>>>>

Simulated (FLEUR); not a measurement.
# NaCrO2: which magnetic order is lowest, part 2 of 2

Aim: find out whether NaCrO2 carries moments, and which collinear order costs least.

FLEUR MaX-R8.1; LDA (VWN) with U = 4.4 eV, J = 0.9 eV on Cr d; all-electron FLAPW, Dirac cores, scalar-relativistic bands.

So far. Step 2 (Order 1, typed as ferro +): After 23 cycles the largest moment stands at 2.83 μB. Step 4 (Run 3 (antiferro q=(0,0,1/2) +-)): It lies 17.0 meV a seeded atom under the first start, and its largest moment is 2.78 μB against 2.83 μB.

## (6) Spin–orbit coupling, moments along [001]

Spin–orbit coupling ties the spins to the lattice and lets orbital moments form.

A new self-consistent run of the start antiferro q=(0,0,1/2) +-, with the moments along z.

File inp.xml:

<<<<

Give back each line above precisely as it stands.

◆ **YOUR SOLUTION**:
Simulated (FLEUR); not a measurement.
# NaCrO2: which magnetic order is lowest, part 2 of 2

Aim: find out whether NaCrO2 carries moments, and which collinear order costs least.

FLEUR MaX-R8.1; LDA (VWN) with U = 4.4 eV, J = 0.9 eV on Cr d; all-electron FLAPW, Dirac cores, scalar-relativistic bands.

So far. Step 2 (Order 1, typed as ferro +): After 23 cycles the largest moment stands at 2.83 μB. Step 4 (Run 3 (antiferro q=(0,0,1/2) +-)): It lies 17.0 meV a seeded atom under the first start, and its largest moment is 2.78 μB against 2.83 μB.

## (6) Spin–orbit coupling, moments along [001]

Spin–orbit coupling ties the spins to the lattice and lets orbital moments form.

A new self-consistent run of the start antiferro q=(0,0,1/2) +-, with the moments along z.

File inp.xml:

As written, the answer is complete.